Required action — Reproduce each line below without any alteration.

== Information supplied

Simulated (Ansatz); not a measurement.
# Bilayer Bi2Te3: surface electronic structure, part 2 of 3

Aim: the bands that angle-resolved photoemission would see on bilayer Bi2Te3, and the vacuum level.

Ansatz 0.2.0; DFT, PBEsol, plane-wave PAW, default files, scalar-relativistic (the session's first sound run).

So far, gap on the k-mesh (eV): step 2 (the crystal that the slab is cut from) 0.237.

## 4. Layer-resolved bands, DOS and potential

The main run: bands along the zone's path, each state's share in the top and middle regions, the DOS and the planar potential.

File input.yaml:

====

Exercise solution —
Simulated (Ansatz); not a measurement.
# Bilayer Bi2Te3: surface electronic structure, part 2 of 3

Aim: the bands that angle-resolved photoemission would see on bilayer Bi2Te3, and the vacuum level.

Ansatz 0.2.0; DFT, PBEsol, plane-wave PAW, default files, scalar-relativistic (the session's first sound run).

So far, gap on the k-mesh (eV): step 2 (the crystal that the slab is cut from) 0.237.

## 4. Layer-resolved bands, DOS and potential

The main run: bands along the zone's path, each state's share in the top and middle regions, the DOS and the planar potential.

File input.yaml:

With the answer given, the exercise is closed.